- Exercise -
Below is a listing from which only part is wanted; return exactly the lines from the one with "C. Pm-3n, 8" up to and including the one with "30.74 | 0.00 |".

[Information supplied]
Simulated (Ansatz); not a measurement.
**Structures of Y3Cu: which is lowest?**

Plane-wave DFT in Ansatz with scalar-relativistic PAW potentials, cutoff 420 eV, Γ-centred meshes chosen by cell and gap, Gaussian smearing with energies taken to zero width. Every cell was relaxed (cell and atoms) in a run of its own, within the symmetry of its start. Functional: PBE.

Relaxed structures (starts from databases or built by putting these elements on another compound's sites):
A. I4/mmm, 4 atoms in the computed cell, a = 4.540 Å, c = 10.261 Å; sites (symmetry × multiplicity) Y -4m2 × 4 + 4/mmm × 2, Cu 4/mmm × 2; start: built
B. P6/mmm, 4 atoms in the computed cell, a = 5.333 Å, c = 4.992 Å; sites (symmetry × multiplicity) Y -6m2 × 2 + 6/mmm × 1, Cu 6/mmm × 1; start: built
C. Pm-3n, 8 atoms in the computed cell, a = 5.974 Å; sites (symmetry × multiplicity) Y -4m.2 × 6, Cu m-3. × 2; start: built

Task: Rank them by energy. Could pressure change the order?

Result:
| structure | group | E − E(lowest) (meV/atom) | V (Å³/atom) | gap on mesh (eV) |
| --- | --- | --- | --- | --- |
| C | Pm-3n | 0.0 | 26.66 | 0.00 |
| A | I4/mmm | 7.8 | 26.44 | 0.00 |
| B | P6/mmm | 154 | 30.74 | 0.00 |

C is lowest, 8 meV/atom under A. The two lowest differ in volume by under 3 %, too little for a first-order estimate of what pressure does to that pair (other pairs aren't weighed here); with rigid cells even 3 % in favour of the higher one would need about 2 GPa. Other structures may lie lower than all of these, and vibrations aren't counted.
[/Information supplied]

- Response box -
C. Pm-3n, 8 atoms in the computed cell, a = 5.974 Å; sites (symmetry × multiplicity) Y -4m.2 × 6, Cu m-3. × 2; start: built

Task: Rank them by energy. Could pressure change the order?

Result:
| structure | group | E − E(lowest) (meV/atom) | V (Å³/atom) | gap on mesh (eV) |
| --- | --- | --- | --- | --- |
| C | Pm-3n | 0.0 | 26.66 | 0.00 |
| A | I4/mmm | 7.8 | 26.44 | 0.00 |
| B | P6/mmm | 154 | 30.74 | 0.00 |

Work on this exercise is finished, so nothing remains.